* [Requirement] Look in the material below for the line with "- Ghost states: ghost" and the line with "- Ghost states: Going", then set down exactly those two lines and all lines between, nothing more.

================================

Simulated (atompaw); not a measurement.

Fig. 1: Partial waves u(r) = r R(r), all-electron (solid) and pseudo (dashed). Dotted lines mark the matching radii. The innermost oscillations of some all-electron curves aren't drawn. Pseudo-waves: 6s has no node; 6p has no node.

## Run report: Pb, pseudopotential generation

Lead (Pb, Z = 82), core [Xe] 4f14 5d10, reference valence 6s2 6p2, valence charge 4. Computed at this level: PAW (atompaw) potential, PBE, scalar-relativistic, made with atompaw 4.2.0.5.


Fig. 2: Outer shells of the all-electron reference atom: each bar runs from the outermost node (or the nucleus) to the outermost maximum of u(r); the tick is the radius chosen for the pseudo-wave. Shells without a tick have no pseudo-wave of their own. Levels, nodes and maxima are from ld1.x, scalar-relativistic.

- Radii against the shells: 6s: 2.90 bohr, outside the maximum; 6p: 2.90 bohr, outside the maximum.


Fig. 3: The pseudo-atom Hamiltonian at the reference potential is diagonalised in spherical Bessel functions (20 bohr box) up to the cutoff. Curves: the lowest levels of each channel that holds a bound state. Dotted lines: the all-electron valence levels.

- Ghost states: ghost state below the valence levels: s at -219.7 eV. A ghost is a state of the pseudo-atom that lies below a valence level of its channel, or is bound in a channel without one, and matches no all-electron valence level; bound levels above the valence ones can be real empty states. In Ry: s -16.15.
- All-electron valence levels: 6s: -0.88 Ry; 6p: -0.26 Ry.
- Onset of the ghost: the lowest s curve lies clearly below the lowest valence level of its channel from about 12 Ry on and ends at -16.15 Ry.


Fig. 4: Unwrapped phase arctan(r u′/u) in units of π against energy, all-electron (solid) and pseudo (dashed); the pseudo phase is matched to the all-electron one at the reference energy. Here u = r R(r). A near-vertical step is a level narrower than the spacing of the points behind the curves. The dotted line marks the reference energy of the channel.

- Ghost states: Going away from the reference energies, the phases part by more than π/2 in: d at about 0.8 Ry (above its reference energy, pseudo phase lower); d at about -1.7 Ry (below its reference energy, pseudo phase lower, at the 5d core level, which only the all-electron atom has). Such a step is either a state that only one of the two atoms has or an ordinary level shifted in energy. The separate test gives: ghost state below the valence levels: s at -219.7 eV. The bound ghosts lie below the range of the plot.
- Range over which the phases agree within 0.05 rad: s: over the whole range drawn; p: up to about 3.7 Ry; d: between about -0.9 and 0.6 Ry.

================================

* [Task result]
- Ghost states: ghost state below the valence levels: s at -219.7 eV. A ghost is a state of the pseudo-atom that lies below a valence level of its channel, or is bound in a channel without one, and matches no all-electron valence level; bound levels above the valence ones can be real empty states. In Ry: s -16.15.
- All-electron valence levels: 6s: -0.88 Ry; 6p: -0.26 Ry.
- Onset of the ghost: the lowest s curve lies clearly below the lowest valence level of its channel from about 12 Ry on and ends at -16.15 Ry.


Fig. 4: Unwrapped phase arctan(r u′/u) in units of π against energy, all-electron (solid) and pseudo (dashed); the pseudo phase is matched to the all-electron one at the reference energy. Here u = r R(r). A near-vertical step is a level narrower than the spacing of the points behind the curves. The dotted line marks the reference energy of the channel.

- Ghost states: Going away from the reference energies, the phases part by more than π/2 in: d at about 0.8 Ry (above its reference energy, pseudo phase lower); d at about -1.7 Ry (below its reference energy, pseudo phase lower, at the 5d core level, which only the all-electron atom has). Such a step is either a state that only one of the two atoms has or an ordinary level shifted in energy. The separate test gives: ghost state below the valence levels: s at -219.7 eV. The bound ghosts lie below the range of the plot.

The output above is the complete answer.